** EXTRACTED INFORMATION **
╭──

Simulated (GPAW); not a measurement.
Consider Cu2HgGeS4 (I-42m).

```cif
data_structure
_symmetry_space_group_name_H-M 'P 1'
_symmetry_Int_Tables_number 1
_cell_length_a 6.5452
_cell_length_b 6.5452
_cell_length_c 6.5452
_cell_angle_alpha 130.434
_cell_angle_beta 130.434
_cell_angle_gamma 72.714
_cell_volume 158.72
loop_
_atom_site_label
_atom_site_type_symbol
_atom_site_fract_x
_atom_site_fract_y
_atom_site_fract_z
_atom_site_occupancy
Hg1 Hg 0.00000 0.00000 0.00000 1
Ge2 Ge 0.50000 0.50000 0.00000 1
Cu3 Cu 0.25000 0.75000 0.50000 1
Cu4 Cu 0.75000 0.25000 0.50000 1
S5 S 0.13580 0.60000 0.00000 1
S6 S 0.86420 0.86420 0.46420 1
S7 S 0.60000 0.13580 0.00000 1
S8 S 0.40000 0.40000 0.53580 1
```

╰──

** TASK ITEM **
All records above must be set down exactly, please.

** WORKED SOLUTION **
Simulated (GPAW); not a measurement.
Consider Cu2HgGeS4 (I-42m).

```cif
data_structure
_symmetry_space_group_name_H-M 'P 1'
_symmetry_Int_Tables_number 1
_cell_length_a 6.5452
_cell_length_b 6.5452
_cell_length_c 6.5452
_cell_angle_alpha 130.434
_cell_angle_beta 130.434
_cell_angle_gamma 72.714
_cell_volume 158.72
loop_
_atom_site_label
_atom_site_type_symbol
_atom_site_fract_x
_atom_site_fract_y
_atom_site_fract_z
_atom_site_occupancy
Hg1 Hg 0.00000 0.00000 0.00000 1
Ge2 Ge 0.50000 0.50000 0.00000 1
Cu3 Cu 0.25000 0.75000 0.50000 1
Cu4 Cu 0.75000 0.25000 0.50000 1
S5 S 0.13580 0.60000 0.00000 1
S6 S 0.86420 0.86420 0.46420 1
S7 S 0.60000 0.13580 0.00000 1
S8 S 0.40000 0.40000 0.53580 1
```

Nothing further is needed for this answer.